ASSIGNMENT: Your reply should consist solely of the lines from the start of the material below through the line containing "### 1. The starting structure", reproduced exactly.

········
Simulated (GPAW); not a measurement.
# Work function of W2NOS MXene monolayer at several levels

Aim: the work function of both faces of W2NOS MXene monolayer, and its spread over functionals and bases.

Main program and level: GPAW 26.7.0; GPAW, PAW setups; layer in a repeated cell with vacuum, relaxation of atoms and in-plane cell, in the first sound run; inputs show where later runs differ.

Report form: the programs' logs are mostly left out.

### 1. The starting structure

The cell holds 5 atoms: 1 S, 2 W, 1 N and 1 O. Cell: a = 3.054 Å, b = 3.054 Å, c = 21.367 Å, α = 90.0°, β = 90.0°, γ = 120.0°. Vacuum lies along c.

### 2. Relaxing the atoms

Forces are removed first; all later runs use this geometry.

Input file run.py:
········

ANSWER SPACE:
Simulated (GPAW); not a measurement.
# Work function of W2NOS MXene monolayer at several levels

Aim: the work function of both faces of W2NOS MXene monolayer, and its spread over functionals and bases.

Main program and level: GPAW 26.7.0; GPAW, PAW setups; layer in a repeated cell with vacuum, relaxation of atoms and in-plane cell, in the first sound run; inputs show where later runs differ.

Report form: the programs' logs are mostly left out.

### 1. The starting structure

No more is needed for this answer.